START Data records
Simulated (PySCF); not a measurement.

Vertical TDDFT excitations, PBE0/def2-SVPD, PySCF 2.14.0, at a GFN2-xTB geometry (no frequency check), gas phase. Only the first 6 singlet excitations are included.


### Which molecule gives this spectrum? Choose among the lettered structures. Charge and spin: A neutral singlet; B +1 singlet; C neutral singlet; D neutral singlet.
END Data records

◆ **Assigned task**: Please restate every record above word for word.

◆ **Task output**:
Simulated (PySCF); not a measurement.

Vertical TDDFT excitations, PBE0/def2-SVPD, PySCF 2.14.0, at a GFN2-xTB geometry (no frequency check), gas phase. Only the first 6 singlet excitations are included.


### Which molecule gives this spectrum? Choose among the lettered structures. Charge and spin: A neutral singlet; B +1 singlet; C neutral singlet; D neutral singlet.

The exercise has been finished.